**Action item:**
The data below is to be retyped exactly, line by line.

**Input data:**
——————————
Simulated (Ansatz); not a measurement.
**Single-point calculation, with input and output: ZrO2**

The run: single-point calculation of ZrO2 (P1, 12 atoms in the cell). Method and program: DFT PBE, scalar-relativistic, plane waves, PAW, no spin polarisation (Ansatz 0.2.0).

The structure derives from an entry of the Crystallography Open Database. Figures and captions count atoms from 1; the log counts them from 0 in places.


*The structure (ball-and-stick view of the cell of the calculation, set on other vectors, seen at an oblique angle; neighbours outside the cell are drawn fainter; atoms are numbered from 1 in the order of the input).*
——————————

**Exercise answer:**
Simulated (Ansatz); not a measurement.
**Single-point calculation, with input and output: ZrO2**

The run: single-point calculation of ZrO2 (P1, 12 atoms in the cell). Method and program: DFT PBE, scalar-relativistic, plane waves, PAW, no spin polarisation (Ansatz 0.2.0).

The structure derives from an entry of the Crystallography Open Database. Figures and captions count atoms from 1; the log counts them from 0 in places.


*The structure (ball-and-stick view of the cell of the calculation, set on other vectors, seen at an oblique angle; neighbours outside the cell are drawn fainter; atoms are numbered from 1 in the order of the input).*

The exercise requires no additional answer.